Dataset records:
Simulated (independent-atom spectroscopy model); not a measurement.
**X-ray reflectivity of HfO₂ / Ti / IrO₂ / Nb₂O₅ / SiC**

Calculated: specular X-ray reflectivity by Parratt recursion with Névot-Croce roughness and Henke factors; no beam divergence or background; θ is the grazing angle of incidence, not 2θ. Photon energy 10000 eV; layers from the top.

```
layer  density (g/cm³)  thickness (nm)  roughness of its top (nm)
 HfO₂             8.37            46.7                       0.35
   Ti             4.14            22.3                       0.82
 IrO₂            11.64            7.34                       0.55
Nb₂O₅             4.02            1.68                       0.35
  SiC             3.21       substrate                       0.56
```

Work request: Here, the records must be output exactly and in full.

Task result:
Simulated (independent-atom spectroscopy model); not a measurement.
**X-ray reflectivity of HfO₂ / Ti / IrO₂ / Nb₂O₅ / SiC**

Calculated: specular X-ray reflectivity by Parratt recursion with Névot-Croce roughness and Henke factors; no beam divergence or background; θ is the grazing angle of incidence, not 2θ. Photon energy 10000 eV; layers from the top.

```
layer  density (g/cm³)  thickness (nm)  roughness of its top (nm)
 HfO₂             8.37            46.7                       0.35
   Ti             4.14            22.3                       0.82
 IrO₂            11.64            7.34                       0.55
Nb₂O₅             4.02            1.68                       0.35
  SiC             3.21       substrate                       0.56
```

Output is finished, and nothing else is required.